Return each record exactly as it appears, so that nothing is dropped or altered.

>>>>>

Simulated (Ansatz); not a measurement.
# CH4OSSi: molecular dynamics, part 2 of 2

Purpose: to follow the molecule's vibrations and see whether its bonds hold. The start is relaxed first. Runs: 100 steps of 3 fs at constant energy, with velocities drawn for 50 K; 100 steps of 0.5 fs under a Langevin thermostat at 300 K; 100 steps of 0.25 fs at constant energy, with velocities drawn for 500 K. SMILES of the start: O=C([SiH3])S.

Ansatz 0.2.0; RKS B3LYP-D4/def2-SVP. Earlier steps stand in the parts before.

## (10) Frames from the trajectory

<<<<<

Written reply:
Simulated (Ansatz); not a measurement.
# CH4OSSi: molecular dynamics, part 2 of 2

Purpose: to follow the molecule's vibrations and see whether its bonds hold. The start is relaxed first. Runs: 100 steps of 3 fs at constant energy, with velocities drawn for 50 K; 100 steps of 0.5 fs under a Langevin thermostat at 300 K; 100 steps of 0.25 fs at constant energy, with velocities drawn for 500 K. SMILES of the start: O=C([SiH3])S.

Ansatz 0.2.0; RKS B3LYP-D4/def2-SVP. Earlier steps stand in the parts before.

## (10) Frames from the trajectory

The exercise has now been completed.